**Exercise data:**
---+---
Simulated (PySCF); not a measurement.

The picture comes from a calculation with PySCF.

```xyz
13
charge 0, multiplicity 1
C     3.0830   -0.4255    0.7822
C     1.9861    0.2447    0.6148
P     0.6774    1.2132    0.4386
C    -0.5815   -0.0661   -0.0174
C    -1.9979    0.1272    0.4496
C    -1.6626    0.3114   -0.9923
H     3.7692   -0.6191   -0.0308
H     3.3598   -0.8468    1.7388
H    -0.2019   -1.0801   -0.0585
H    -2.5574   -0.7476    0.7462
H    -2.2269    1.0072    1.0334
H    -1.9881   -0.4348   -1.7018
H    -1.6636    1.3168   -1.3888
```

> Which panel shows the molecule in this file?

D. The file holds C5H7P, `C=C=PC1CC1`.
---+---

**Exercise:** Write out again, exactly, the lines from the start of the entries up to and including the one with "in this file?". Nothing else belongs in the reply.

**Task output:**
Simulated (PySCF); not a measurement.

The picture comes from a calculation with PySCF.

```xyz
13
charge 0, multiplicity 1
C     3.0830   -0.4255    0.7822
C     1.9861    0.2447    0.6148
P     0.6774    1.2132    0.4386
C    -0.5815   -0.0661   -0.0174
C    -1.9979    0.1272    0.4496
C    -1.6626    0.3114   -0.9923
H     3.7692   -0.6191   -0.0308
H     3.3598   -0.8468    1.7388
H    -0.2019   -1.0801   -0.0585
H    -2.5574   -0.7476    0.7462
H    -2.2269    1.0072    1.0334
H    -1.9881   -0.4348   -1.7018
H    -1.6636    1.3168   -1.3888
```

> Which panel shows the molecule in this file?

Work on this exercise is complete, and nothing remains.